Record extracts:
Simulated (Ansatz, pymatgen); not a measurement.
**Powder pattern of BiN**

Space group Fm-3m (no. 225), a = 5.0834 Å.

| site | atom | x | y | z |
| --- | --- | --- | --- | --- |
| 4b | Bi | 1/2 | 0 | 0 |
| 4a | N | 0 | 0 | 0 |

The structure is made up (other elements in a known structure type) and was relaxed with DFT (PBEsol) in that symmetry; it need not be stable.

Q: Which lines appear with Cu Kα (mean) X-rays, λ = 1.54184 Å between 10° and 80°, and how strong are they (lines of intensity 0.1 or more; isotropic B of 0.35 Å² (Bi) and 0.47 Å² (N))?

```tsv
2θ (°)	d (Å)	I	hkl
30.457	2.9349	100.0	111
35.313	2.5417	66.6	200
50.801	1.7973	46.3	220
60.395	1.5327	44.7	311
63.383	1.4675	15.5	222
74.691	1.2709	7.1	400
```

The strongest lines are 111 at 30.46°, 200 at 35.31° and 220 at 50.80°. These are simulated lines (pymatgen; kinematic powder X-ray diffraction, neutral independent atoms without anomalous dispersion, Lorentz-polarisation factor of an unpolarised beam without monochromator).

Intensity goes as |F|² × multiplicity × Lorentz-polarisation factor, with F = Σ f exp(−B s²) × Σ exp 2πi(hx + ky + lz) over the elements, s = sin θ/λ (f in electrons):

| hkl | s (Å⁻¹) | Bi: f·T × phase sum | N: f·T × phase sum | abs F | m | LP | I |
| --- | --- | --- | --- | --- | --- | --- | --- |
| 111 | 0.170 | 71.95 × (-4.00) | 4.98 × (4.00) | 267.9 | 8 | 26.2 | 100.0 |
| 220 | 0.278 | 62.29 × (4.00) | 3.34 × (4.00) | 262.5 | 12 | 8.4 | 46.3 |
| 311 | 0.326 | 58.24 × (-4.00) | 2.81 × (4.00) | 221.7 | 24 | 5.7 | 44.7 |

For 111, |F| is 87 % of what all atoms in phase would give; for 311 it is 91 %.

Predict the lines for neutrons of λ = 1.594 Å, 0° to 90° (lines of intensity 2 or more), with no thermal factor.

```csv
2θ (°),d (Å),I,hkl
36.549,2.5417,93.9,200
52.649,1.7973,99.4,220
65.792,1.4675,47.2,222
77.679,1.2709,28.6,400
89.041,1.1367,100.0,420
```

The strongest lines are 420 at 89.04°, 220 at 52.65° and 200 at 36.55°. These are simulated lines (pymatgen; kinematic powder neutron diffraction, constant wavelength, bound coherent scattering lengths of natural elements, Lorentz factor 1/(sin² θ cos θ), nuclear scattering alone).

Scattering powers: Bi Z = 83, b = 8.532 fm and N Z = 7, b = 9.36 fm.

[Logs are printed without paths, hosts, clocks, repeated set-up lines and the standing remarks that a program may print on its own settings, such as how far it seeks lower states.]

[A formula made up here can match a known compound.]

Work instruction:
Once you find the line containing "For 111, |F|", stop: reproduce exactly that line and every line of the data before it, and nothing else.

Written solution:
Simulated (Ansatz, pymatgen); not a measurement.
**Powder pattern of BiN**

Space group Fm-3m (no. 225), a = 5.0834 Å.

| site | atom | x | y | z |
| --- | --- | --- | --- | --- |
| 4b | Bi | 1/2 | 0 | 0 |
| 4a | N | 0 | 0 | 0 |

The structure is made up (other elements in a known structure type) and was relaxed with DFT (PBEsol) in that symmetry; it need not be stable.

Q: Which lines appear with Cu Kα (mean) X-rays, λ = 1.54184 Å between 10° and 80°, and how strong are they (lines of intensity 0.1 or more; isotropic B of 0.35 Å² (Bi) and 0.47 Å² (N))?

```tsv
2θ (°)	d (Å)	I	hkl
30.457	2.9349	100.0	111
35.313	2.5417	66.6	200
50.801	1.7973	46.3	220
60.395	1.5327	44.7	311
63.383	1.4675	15.5	222
74.691	1.2709	7.1	400
```

The strongest lines are 111 at 30.46°, 200 at 35.31° and 220 at 50.80°. These are simulated lines (pymatgen; kinematic powder X-ray diffraction, neutral independent atoms without anomalous dispersion, Lorentz-polarisation factor of an unpolarised beam without monochromator).

Intensity goes as |F|² × multiplicity × Lorentz-polarisation factor, with F = Σ f exp(−B s²) × Σ exp 2πi(hx + ky + lz) over the elements, s = sin θ/λ (f in electrons):

| hkl | s (Å⁻¹) | Bi: f·T × phase sum | N: f·T × phase sum | abs F | m | LP | I |
| --- | --- | --- | --- | --- | --- | --- | --- |
| 111 | 0.170 | 71.95 × (-4.00) | 4.98 × (4.00) | 267.9 | 8 | 26.2 | 100.0 |
| 220 | 0.278 | 62.29 × (4.00) | 3.34 × (4.00) | 262.5 | 12 | 8.4 | 46.3 |
| 311 | 0.326 | 58.24 × (-4.00) | 2.81 × (4.00) | 221.7 | 24 | 5.7 | 44.7 |

For 111, |F| is 87 % of what all atoms in phase would give; for 311 it is 91 %.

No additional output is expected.